> Task item
From the entries below, transcribe exactly the lines between the line holding "The basis set pcseg-0" and the line holding "### Step 3.", inclusive; skip all other lines.

++++ Source data ++++
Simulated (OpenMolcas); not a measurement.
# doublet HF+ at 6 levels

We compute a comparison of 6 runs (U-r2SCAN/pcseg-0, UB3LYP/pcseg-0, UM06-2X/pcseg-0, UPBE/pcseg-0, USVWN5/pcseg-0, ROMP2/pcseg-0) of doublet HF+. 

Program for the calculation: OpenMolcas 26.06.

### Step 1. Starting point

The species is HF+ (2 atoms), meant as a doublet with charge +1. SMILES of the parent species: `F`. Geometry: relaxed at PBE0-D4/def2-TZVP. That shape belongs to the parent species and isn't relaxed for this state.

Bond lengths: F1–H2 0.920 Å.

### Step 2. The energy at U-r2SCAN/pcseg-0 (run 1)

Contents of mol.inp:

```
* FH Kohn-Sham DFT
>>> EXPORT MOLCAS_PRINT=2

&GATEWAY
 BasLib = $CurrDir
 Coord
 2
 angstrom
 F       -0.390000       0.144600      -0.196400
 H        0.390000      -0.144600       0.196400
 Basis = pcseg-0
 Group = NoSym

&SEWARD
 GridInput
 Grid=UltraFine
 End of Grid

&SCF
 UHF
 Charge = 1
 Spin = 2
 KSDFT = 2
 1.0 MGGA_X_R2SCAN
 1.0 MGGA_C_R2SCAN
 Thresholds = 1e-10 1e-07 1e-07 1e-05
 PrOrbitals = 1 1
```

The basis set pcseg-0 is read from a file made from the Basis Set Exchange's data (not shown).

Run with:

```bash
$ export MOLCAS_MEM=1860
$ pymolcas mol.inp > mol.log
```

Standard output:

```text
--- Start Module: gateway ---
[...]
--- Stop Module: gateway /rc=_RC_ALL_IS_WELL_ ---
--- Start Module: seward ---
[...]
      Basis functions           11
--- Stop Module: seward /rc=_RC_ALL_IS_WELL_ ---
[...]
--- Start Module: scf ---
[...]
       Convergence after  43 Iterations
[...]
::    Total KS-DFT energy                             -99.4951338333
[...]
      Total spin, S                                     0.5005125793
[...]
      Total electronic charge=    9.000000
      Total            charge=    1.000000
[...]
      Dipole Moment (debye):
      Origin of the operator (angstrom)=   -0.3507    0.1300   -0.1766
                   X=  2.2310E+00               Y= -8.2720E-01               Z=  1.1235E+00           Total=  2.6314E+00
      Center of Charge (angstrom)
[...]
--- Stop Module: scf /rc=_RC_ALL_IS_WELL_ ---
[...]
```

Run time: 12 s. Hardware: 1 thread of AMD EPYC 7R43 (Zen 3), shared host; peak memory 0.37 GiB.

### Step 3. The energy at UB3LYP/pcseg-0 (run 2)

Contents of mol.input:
++++

> Reply
The basis set pcseg-0 is read from a file made from the Basis Set Exchange's data (not shown).

Run with:

```bash
$ export MOLCAS_MEM=1860
$ pymolcas mol.inp > mol.log
```

Standard output:

```text
--- Start Module: gateway ---
[...]
--- Stop Module: gateway /rc=_RC_ALL_IS_WELL_ ---
--- Start Module: seward ---
[...]
      Basis functions           11
--- Stop Module: seward /rc=_RC_ALL_IS_WELL_ ---
[...]
--- Start Module: scf ---
[...]
       Convergence after  43 Iterations
[...]
::    Total KS-DFT energy                             -99.4951338333
[...]
      Total spin, S                                     0.5005125793
[...]
      Total electronic charge=    9.000000
      Total            charge=    1.000000
[...]
      Dipole Moment (debye):
      Origin of the operator (angstrom)=   -0.3507    0.1300   -0.1766
                   X=  2.2310E+00               Y= -8.2720E-01               Z=  1.1235E+00           Total=  2.6314E+00
      Center of Charge (angstrom)
[...]
--- Stop Module: scf /rc=_RC_ALL_IS_WELL_ ---
[...]
```

Run time: 12 s. Hardware: 1 thread of AMD EPYC 7R43 (Zen 3), shared host; peak memory 0.37 GiB.

### Step 3. The energy at UB3LYP/pcseg-0 (run 2)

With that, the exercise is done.